*** Opening Source material ***
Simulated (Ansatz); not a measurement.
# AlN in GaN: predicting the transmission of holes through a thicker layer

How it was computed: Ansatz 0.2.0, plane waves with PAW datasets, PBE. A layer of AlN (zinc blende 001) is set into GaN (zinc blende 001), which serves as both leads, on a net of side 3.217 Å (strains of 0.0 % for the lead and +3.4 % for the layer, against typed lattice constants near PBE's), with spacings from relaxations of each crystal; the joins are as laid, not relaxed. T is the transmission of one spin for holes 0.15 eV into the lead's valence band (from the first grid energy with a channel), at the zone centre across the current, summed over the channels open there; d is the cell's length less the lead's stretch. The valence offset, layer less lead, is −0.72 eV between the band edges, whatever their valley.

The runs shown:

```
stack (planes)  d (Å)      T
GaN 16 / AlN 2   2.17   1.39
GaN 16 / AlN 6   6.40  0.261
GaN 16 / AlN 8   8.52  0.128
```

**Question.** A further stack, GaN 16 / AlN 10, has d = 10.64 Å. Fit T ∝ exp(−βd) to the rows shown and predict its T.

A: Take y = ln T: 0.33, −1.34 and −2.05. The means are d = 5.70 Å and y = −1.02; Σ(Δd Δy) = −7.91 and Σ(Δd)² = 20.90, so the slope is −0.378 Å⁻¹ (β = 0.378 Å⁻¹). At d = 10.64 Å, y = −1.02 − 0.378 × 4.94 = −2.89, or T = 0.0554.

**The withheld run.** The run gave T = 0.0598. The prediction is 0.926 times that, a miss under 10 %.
*** Closing Source material ***

> _Task item_
Output, unchanged, the lines of the listing above from the first one through the one holding "# AlN in GaN: predicting". Leave out every line after it.

> _Answer space_
Simulated (Ansatz); not a measurement.
# AlN in GaN: predicting the transmission of holes through a thicker layer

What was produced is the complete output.